======
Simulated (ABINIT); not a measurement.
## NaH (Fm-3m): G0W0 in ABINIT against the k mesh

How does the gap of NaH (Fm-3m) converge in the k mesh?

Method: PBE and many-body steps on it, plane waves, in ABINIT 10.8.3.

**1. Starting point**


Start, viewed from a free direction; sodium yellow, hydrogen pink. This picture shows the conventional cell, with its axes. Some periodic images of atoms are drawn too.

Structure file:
======

> **EXERCISE**: All of the material above should be set down again, unaltered.

> **RESPONSE**:
Simulated (ABINIT); not a measurement.
## NaH (Fm-3m): G0W0 in ABINIT against the k mesh

How does the gap of NaH (Fm-3m) converge in the k mesh?

Method: PBE and many-body steps on it, plane waves, in ABINIT 10.8.3.

**1. Starting point**


Start, viewed from a free direction; sodium yellow, hydrogen pink. This picture shows the conventional cell, with its axes. Some periodic images of atoms are drawn too.

Structure file:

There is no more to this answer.